> _Material shown_
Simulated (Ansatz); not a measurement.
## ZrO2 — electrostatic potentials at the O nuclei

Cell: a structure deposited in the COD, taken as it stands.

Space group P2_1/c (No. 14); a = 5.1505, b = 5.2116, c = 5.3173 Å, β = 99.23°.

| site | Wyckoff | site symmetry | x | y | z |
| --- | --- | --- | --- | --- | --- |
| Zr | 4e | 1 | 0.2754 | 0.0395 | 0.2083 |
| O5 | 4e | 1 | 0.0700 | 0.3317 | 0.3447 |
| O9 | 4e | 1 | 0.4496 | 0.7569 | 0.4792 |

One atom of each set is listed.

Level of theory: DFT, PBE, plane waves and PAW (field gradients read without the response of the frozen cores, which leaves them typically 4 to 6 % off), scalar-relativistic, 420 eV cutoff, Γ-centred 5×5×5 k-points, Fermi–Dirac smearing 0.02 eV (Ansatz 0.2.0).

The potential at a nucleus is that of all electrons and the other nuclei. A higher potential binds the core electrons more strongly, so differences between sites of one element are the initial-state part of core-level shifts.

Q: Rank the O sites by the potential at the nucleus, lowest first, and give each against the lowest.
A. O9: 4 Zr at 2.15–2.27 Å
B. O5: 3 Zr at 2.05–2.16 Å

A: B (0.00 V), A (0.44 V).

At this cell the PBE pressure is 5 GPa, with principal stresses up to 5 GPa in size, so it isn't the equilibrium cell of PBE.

> _Brief_
Output the records above exactly, from their first line through the line that contains "A: B (0.00 V), A (0.44 V).", and add nothing.

> _Answer section_
Simulated (Ansatz); not a measurement.
## ZrO2 — electrostatic potentials at the O nuclei

Cell: a structure deposited in the COD, taken as it stands.

Space group P2_1/c (No. 14); a = 5.1505, b = 5.2116, c = 5.3173 Å, β = 99.23°.

| site | Wyckoff | site symmetry | x | y | z |
| --- | --- | --- | --- | --- | --- |
| Zr | 4e | 1 | 0.2754 | 0.0395 | 0.2083 |
| O5 | 4e | 1 | 0.0700 | 0.3317 | 0.3447 |
| O9 | 4e | 1 | 0.4496 | 0.7569 | 0.4792 |

One atom of each set is listed.

Level of theory: DFT, PBE, plane waves and PAW (field gradients read without the response of the frozen cores, which leaves them typically 4 to 6 % off), scalar-relativistic, 420 eV cutoff, Γ-centred 5×5×5 k-points, Fermi–Dirac smearing 0.02 eV (Ansatz 0.2.0).

The potential at a nucleus is that of all electrons and the other nuclei. A higher potential binds the core electrons more strongly, so differences between sites of one element are the initial-state part of core-level shifts.

Q: Rank the O sites by the potential at the nucleus, lowest first, and give each against the lowest.
A. O9: 4 Zr at 2.15–2.27 Å
B. O5: 3 Zr at 2.05–2.16 Å

A: B (0.00 V), A (0.44 V).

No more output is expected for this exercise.